§ **Exercise data**:
+===+

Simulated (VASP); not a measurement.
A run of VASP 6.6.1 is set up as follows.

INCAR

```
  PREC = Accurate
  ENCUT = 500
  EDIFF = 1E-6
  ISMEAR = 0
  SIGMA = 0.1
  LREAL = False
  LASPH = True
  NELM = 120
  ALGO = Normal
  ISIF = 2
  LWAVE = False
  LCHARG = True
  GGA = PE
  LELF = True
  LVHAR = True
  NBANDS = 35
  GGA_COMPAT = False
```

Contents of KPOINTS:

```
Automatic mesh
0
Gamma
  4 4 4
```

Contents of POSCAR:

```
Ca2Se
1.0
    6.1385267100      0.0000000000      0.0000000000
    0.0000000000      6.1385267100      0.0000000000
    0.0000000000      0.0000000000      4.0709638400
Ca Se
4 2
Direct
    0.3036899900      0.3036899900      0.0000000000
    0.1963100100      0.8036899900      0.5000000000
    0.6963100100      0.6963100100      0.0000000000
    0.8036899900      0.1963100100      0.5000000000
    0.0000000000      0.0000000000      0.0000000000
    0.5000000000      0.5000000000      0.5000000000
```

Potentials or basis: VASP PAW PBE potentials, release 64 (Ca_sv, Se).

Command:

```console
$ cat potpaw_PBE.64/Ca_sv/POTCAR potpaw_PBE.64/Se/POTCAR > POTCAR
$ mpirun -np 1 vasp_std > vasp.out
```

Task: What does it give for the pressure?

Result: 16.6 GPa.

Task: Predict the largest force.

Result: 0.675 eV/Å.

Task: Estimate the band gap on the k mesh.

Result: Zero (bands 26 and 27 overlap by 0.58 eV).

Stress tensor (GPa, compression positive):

+===+

Would you restate each of the entries word for word?

Simulated (VASP); not a measurement.
A run of VASP 6.6.1 is set up as follows.

INCAR

```
  PREC = Accurate
  ENCUT = 500
  EDIFF = 1E-6
  ISMEAR = 0
  SIGMA = 0.1
  LREAL = False
  LASPH = True
  NELM = 120
  ALGO = Normal
  ISIF = 2
  LWAVE = False
  LCHARG = True
  GGA = PE
  LELF = True
  LVHAR = True
  NBANDS = 35
  GGA_COMPAT = False
```

Contents of KPOINTS:

```
Automatic mesh
0
Gamma
  4 4 4
```

Contents of POSCAR:

```
Ca2Se
1.0
    6.1385267100      0.0000000000      0.0000000000
    0.0000000000      6.1385267100      0.0000000000
    0.0000000000      0.0000000000      4.0709638400
Ca Se
4 2
Direct
    0.3036899900      0.3036899900      0.0000000000
    0.1963100100      0.8036899900      0.5000000000
    0.6963100100      0.6963100100      0.0000000000
    0.8036899900      0.1963100100      0.5000000000
    0.0000000000      0.0000000000      0.0000000000
    0.5000000000      0.5000000000      0.5000000000
```

Potentials or basis: VASP PAW PBE potentials, release 64 (Ca_sv, Se).

Command:

```console
$ cat potpaw_PBE.64/Ca_sv/POTCAR potpaw_PBE.64/Se/POTCAR > POTCAR
$ mpirun -np 1 vasp_std > vasp.out
```

Task: What does it give for the pressure?

Result: 16.6 GPa.

Task: Predict the largest force.

Result: 0.675 eV/Å.

Task: Estimate the band gap on the k mesh.

Result: Zero (bands 26 and 27 overlap by 0.58 eV).

Stress tensor (GPa, compression positive):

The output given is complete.